__WORK ITEM__. Print out every record exactly as it appears.

MATERIAL PROVIDED section start

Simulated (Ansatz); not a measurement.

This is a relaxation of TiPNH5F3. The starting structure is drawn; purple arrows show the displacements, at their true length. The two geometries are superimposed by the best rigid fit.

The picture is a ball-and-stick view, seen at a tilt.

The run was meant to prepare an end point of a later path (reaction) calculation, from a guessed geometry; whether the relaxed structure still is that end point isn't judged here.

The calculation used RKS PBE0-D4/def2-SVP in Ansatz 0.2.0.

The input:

MATERIAL PROVIDED section end

__ANSWER BOX__.
Simulated (Ansatz); not a measurement.

This is a relaxation of TiPNH5F3. The starting structure is drawn; purple arrows show the displacements, at their true length. The two geometries are superimposed by the best rigid fit.

The picture is a ball-and-stick view, seen at a tilt.

The run was meant to prepare an end point of a later path (reaction) calculation, from a guessed geometry; whether the relaxed structure still is that end point isn't judged here.

The calculation used RKS PBE0-D4/def2-SVP in Ansatz 0.2.0.

The input:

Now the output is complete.